- **Work instruction**
Please set down exactly the lines of the listing below from the line containing "Main program and" through the line containing "### 1. The structure", both lines included, leaving out all other lines.

=== Section Start ===

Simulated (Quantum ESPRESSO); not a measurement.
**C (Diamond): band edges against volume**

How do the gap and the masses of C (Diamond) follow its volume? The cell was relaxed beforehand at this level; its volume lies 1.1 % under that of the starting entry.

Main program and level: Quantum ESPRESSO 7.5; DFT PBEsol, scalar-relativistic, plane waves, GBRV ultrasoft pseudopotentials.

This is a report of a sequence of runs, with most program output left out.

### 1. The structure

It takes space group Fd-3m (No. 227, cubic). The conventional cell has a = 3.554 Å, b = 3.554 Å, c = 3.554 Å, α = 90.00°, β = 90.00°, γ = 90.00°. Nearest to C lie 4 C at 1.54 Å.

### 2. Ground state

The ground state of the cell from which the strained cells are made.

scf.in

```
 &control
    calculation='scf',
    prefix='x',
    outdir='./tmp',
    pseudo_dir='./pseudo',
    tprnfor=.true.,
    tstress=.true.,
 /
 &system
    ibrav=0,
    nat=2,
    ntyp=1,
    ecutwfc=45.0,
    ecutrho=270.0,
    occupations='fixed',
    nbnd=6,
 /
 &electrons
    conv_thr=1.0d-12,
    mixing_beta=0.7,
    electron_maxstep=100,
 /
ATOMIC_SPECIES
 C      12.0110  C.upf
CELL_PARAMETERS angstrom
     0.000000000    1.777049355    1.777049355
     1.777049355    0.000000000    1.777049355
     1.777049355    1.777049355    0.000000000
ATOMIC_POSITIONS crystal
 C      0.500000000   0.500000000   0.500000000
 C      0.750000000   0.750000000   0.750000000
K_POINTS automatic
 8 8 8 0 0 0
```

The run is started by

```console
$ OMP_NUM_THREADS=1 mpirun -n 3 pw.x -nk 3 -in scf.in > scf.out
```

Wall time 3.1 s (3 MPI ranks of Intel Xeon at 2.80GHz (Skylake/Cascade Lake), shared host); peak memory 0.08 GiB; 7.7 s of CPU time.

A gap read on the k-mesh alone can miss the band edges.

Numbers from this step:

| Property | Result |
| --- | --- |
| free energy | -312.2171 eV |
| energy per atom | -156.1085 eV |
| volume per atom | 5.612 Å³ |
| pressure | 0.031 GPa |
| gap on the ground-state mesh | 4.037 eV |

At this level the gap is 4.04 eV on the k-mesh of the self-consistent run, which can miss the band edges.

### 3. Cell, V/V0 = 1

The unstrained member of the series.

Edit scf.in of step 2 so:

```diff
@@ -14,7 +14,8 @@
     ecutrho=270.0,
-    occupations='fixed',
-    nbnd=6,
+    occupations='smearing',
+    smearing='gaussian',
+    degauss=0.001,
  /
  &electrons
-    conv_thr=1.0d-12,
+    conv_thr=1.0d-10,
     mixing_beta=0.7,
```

=== Section End ===

- **Expected answer**
Main program and level: Quantum ESPRESSO 7.5; DFT PBEsol, scalar-relativistic, plane waves, GBRV ultrasoft pseudopotentials.

This is a report of a sequence of runs, with most program output left out.

### 1. The structure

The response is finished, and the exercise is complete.